Extracted data =
------------

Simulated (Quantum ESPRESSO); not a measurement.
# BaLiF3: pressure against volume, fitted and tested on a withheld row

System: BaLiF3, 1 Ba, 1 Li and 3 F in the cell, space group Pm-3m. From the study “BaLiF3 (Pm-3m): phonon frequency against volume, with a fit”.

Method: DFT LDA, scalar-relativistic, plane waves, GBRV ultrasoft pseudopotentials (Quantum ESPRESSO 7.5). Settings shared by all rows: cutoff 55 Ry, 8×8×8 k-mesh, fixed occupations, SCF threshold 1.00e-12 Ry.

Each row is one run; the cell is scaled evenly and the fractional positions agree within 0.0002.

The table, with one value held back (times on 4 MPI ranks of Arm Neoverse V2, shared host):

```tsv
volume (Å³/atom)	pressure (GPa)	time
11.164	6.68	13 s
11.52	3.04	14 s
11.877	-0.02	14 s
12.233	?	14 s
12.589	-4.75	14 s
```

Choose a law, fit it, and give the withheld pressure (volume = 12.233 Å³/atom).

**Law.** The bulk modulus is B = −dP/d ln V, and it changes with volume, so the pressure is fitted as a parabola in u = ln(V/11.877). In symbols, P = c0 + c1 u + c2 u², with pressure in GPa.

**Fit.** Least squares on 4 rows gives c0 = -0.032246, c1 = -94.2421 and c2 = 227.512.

------------

Work task =
Repeat the data word for word, starting at its first line and stopping after the line that contains "System: BaLiF3, 1".

Task output =
Simulated (Quantum ESPRESSO); not a measurement.
# BaLiF3: pressure against volume, fitted and tested on a withheld row

System: BaLiF3, 1 Ba, 1 Li and 3 F in the cell, space group Pm-3m. From the study “BaLiF3 (Pm-3m): phonon frequency against volume, with a fit”.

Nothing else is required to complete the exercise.